**Task item:** Retype the data below without altering anything.

**Provided material:**
_____

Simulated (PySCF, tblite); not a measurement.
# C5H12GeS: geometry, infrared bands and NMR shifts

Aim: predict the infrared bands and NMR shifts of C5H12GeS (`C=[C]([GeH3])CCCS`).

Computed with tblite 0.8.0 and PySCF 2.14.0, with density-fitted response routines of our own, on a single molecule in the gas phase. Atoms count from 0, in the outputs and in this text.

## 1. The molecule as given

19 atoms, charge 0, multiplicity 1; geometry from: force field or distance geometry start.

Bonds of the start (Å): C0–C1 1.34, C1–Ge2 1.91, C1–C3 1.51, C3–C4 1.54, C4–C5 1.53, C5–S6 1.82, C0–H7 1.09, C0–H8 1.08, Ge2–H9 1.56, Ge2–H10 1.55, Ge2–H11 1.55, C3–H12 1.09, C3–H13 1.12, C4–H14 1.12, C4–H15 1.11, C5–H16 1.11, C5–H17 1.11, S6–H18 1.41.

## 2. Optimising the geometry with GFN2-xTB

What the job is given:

_____

**Exercise answer:**
Simulated (PySCF, tblite); not a measurement.
# C5H12GeS: geometry, infrared bands and NMR shifts

Aim: predict the infrared bands and NMR shifts of C5H12GeS (`C=[C]([GeH3])CCCS`).

Computed with tblite 0.8.0 and PySCF 2.14.0, with density-fitted response routines of our own, on a single molecule in the gas phase. Atoms count from 0, in the outputs and in this text.

## 1. The molecule as given

19 atoms, charge 0, multiplicity 1; geometry from: force field or distance geometry start.

Bonds of the start (Å): C0–C1 1.34, C1–Ge2 1.91, C1–C3 1.51, C3–C4 1.54, C4–C5 1.53, C5–S6 1.82, C0–H7 1.09, C0–H8 1.08, Ge2–H9 1.56, Ge2–H10 1.55, Ge2–H11 1.55, C3–H12 1.09, C3–H13 1.12, C4–H14 1.12, C4–H15 1.11, C5–H16 1.11, C5–H17 1.11, S6–H18 1.41.

## 2. Optimising the geometry with GFN2-xTB

What the job is given:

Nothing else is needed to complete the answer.